• ASSIGNED TASK
Set out the listing word for word. End with the line that contains "Method: DFT PBEsol, scalar-relativistic, plane".

# # # #
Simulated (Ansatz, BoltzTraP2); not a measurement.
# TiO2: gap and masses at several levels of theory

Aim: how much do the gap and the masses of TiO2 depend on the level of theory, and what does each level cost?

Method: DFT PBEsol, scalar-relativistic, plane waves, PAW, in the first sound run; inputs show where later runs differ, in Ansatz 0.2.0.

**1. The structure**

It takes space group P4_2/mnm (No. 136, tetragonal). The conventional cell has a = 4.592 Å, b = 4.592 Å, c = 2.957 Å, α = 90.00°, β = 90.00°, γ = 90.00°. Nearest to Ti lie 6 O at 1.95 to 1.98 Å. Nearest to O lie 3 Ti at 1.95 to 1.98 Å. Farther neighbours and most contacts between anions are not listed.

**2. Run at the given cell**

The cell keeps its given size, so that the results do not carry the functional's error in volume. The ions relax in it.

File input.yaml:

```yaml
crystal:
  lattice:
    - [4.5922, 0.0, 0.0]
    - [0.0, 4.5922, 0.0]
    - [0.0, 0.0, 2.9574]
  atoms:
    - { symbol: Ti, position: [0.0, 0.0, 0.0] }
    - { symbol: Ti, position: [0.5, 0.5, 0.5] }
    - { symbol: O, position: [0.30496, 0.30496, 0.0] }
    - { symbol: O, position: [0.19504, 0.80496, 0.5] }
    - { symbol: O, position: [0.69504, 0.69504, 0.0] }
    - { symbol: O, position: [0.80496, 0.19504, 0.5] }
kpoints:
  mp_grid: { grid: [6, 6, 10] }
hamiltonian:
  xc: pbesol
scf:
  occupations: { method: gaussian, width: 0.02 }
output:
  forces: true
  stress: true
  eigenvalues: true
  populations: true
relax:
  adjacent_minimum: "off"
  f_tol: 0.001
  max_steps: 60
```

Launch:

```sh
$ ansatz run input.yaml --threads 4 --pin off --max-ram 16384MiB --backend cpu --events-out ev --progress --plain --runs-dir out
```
# # # #

• RESPONSE AREA
Simulated (Ansatz, BoltzTraP2); not a measurement.
# TiO2: gap and masses at several levels of theory

Aim: how much do the gap and the masses of TiO2 depend on the level of theory, and what does each level cost?

Method: DFT PBEsol, scalar-relativistic, plane waves, PAW, in the first sound run; inputs show where later runs differ, in Ansatz 0.2.0.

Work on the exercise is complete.